Activity:
Copy out exactly the lines from the start of the data to the line containing "The relaxed structure". Include both.

------------------------

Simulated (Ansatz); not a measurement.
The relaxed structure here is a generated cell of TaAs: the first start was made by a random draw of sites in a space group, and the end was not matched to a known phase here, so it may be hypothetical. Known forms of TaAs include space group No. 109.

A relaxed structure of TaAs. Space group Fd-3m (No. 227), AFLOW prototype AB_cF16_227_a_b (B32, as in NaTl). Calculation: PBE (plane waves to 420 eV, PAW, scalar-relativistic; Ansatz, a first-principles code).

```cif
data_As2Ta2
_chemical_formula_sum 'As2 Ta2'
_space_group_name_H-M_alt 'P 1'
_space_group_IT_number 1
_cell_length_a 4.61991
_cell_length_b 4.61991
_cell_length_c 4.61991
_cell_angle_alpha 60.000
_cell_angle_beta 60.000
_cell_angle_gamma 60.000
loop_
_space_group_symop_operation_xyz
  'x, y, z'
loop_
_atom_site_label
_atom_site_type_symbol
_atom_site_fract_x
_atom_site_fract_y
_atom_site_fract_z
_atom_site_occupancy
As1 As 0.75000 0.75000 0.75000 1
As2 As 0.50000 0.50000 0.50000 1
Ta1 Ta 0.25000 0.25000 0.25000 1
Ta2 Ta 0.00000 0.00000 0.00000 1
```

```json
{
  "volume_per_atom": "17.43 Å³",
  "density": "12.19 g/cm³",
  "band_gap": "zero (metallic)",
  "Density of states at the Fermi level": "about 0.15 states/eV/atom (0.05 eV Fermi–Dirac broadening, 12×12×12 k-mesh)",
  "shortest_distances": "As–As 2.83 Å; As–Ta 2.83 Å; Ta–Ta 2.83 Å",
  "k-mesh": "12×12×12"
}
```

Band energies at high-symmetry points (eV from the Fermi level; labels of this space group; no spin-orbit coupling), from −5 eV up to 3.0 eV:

------------------------

Answer space:
Simulated (Ansatz); not a measurement.
The relaxed structure here is a generated cell of TaAs: the first start was made by a random draw of sites in a space group, and the end was not matched to a known phase here, so it may be hypothetical. Known forms of TaAs include space group No. 109.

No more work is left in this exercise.